• ENTRIES SUPPLIED:
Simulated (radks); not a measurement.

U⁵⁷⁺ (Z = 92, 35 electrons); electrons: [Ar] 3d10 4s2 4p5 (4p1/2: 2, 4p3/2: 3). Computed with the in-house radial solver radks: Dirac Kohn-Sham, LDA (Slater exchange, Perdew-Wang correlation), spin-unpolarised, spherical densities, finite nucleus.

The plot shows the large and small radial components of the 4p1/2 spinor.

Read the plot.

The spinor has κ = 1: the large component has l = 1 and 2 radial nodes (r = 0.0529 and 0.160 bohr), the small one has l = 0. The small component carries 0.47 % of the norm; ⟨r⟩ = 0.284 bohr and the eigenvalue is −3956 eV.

• TASK ITEM: Exactly reproduce every line of the records.

• EXERCISE RESULT:
Simulated (radks); not a measurement.

U⁵⁷⁺ (Z = 92, 35 electrons); electrons: [Ar] 3d10 4s2 4p5 (4p1/2: 2, 4p3/2: 3). Computed with the in-house radial solver radks: Dirac Kohn-Sham, LDA (Slater exchange, Perdew-Wang correlation), spin-unpolarised, spherical densities, finite nucleus.

The plot shows the large and small radial components of the 4p1/2 spinor.

Read the plot.

The spinor has κ = 1: the large component has l = 1 and 2 radial nodes (r = 0.0529 and 0.160 bohr), the small one has l = 0. The small component carries 0.47 % of the norm; ⟨r⟩ = 0.284 bohr and the eigenvalue is −3956 eV.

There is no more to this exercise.